* Action item: Your task is to transcribe the entries below exactly, from their first line down to the line containing "the point group.**", and to stop there.

##### Input data #####
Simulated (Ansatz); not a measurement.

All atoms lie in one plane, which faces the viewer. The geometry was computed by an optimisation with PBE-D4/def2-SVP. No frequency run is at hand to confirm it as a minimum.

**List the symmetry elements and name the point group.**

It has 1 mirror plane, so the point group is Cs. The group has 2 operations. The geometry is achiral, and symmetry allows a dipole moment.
#####

* Your response:
Simulated (Ansatz); not a measurement.

All atoms lie in one plane, which faces the viewer. The geometry was computed by an optimisation with PBE-D4/def2-SVP. No frequency run is at hand to confirm it as a minimum.

**List the symmetry elements and name the point group.**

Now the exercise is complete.